ASSIGNMENT
Copy the records. Keep every line exactly as it is.

-------- DATASET ENTRIES
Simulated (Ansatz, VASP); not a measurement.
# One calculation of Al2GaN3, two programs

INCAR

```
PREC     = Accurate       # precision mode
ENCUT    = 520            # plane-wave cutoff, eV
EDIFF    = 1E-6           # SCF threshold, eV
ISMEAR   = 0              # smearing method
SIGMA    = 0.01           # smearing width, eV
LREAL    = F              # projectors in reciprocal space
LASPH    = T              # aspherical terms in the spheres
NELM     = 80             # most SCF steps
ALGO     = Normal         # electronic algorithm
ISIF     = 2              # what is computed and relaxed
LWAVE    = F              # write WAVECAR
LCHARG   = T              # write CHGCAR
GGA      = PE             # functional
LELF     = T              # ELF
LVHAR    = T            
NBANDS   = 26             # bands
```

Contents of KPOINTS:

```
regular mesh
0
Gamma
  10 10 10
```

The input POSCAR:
----------------

YOUR SOLUTION
Simulated (Ansatz, VASP); not a measurement.
# One calculation of Al2GaN3, two programs

INCAR

```
PREC     = Accurate       # precision mode
ENCUT    = 520            # plane-wave cutoff, eV
EDIFF    = 1E-6           # SCF threshold, eV
ISMEAR   = 0              # smearing method
SIGMA    = 0.01           # smearing width, eV
LREAL    = F              # projectors in reciprocal space
LASPH    = T              # aspherical terms in the spheres
NELM     = 80             # most SCF steps
ALGO     = Normal         # electronic algorithm
ISIF     = 2              # what is computed and relaxed
LWAVE    = F              # write WAVECAR
LCHARG   = T              # write CHGCAR
GGA      = PE             # functional
LELF     = T              # ELF
LVHAR    = T            
NBANDS   = 26             # bands
```

Contents of KPOINTS:

```
regular mesh
0
Gamma
  10 10 10
```

The input POSCAR:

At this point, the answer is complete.